## Information shown
··········

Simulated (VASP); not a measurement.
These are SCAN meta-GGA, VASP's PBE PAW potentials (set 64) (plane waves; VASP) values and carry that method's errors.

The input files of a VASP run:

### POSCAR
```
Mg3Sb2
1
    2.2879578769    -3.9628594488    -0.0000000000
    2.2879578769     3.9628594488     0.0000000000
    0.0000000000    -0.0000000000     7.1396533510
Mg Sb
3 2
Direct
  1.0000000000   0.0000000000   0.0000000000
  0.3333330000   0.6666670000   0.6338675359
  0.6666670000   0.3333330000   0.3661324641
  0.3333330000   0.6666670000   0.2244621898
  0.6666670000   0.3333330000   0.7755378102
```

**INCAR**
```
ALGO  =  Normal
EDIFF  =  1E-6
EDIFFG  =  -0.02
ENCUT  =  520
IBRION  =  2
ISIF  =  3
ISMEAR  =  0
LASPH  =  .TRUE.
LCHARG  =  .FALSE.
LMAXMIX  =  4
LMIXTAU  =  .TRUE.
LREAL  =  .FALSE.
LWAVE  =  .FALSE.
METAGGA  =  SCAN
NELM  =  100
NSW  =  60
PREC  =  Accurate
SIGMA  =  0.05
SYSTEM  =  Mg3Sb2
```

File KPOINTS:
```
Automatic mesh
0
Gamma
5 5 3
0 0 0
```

··········

## Activity
Word for word, return each of the entries.

## Answer space
Simulated (VASP); not a measurement.
These are SCAN meta-GGA, VASP's PBE PAW potentials (set 64) (plane waves; VASP) values and carry that method's errors.

The input files of a VASP run:

### POSCAR
```
Mg3Sb2
1
    2.2879578769    -3.9628594488    -0.0000000000
    2.2879578769     3.9628594488     0.0000000000
    0.0000000000    -0.0000000000     7.1396533510
Mg Sb
3 2
Direct
  1.0000000000   0.0000000000   0.0000000000
  0.3333330000   0.6666670000   0.6338675359
  0.6666670000   0.3333330000   0.3661324641
  0.3333330000   0.6666670000   0.2244621898
  0.6666670000   0.3333330000   0.7755378102
```

**INCAR**
```
ALGO  =  Normal
EDIFF  =  1E-6
EDIFFG  =  -0.02
ENCUT  =  520
IBRION  =  2
ISIF  =  3
ISMEAR  =  0
LASPH  =  .TRUE.
LCHARG  =  .FALSE.
LMAXMIX  =  4
LMIXTAU  =  .TRUE.
LREAL  =  .FALSE.
LWAVE  =  .FALSE.
METAGGA  =  SCAN
NELM  =  100
NSW  =  60
PREC  =  Accurate
SIGMA  =  0.05
SYSTEM  =  Mg3Sb2
```

File KPOINTS:
```
Automatic mesh
0
Gamma
5 5 3
0 0 0
```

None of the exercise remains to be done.